■ **DATASET EXTRACT**
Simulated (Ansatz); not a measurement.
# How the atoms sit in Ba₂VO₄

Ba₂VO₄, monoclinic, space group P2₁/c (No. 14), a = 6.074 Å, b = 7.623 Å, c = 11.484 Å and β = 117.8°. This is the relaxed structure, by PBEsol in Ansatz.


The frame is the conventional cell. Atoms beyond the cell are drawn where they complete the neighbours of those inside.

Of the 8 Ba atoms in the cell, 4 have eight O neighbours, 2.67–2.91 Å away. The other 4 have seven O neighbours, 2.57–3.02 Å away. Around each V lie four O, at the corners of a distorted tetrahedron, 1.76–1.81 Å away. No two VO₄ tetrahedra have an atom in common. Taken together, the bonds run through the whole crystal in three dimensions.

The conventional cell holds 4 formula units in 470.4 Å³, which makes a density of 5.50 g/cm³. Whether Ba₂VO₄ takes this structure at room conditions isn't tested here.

■ **WORK ITEM**
Begin at the line that has "The frame is" in the entries above; stop after the line that has "Of the 8 Ba". Transcribe exactly those lines and no others.

■ **RESPONSE**
The frame is the conventional cell. Atoms beyond the cell are drawn where they complete the neighbours of those inside.

Of the 8 Ba atoms in the cell, 4 have eight O neighbours, 2.67–2.91 Å away. The other 4 have seven O neighbours, 2.57–3.02 Å away. Around each V lie four O, at the corners of a distorted tetrahedron, 1.76–1.81 Å away. No two VO₄ tetrahedra have an atom in common. Taken together, the bonds run through the whole crystal in three dimensions.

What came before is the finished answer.